# EXERCISE:
Copy out again, unchanged, the listing below from the line that has "Thermochemistry of product" through the line that has "-17.7 | -13.9 |".

####
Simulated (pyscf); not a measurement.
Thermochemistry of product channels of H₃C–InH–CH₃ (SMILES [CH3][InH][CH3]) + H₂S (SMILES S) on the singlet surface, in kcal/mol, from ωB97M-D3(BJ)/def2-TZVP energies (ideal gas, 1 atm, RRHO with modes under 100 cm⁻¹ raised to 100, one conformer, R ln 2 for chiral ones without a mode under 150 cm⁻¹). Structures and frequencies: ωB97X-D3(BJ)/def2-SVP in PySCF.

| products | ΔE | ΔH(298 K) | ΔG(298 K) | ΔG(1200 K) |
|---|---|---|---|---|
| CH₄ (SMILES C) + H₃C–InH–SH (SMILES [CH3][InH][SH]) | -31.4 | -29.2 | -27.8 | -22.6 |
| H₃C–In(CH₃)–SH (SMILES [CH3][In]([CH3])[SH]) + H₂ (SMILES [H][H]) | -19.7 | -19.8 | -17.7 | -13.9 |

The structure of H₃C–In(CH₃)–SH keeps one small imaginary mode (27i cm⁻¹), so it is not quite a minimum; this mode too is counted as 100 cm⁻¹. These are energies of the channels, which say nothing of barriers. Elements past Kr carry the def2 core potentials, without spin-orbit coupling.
####

# EXERCISE SOLUTION:
Thermochemistry of product channels of H₃C–InH–CH₃ (SMILES [CH3][InH][CH3]) + H₂S (SMILES S) on the singlet surface, in kcal/mol, from ωB97M-D3(BJ)/def2-TZVP energies (ideal gas, 1 atm, RRHO with modes under 100 cm⁻¹ raised to 100, one conformer, R ln 2 for chiral ones without a mode under 150 cm⁻¹). Structures and frequencies: ωB97X-D3(BJ)/def2-SVP in PySCF.

| products | ΔE | ΔH(298 K) | ΔG(298 K) | ΔG(1200 K) |
|---|---|---|---|---|
| CH₄ (SMILES C) + H₃C–InH–SH (SMILES [CH3][InH][SH]) | -31.4 | -29.2 | -27.8 | -22.6 |
| H₃C–In(CH₃)–SH (SMILES [CH3][In]([CH3])[SH]) + H₂ (SMILES [H][H]) | -19.7 | -19.8 | -17.7 | -13.9 |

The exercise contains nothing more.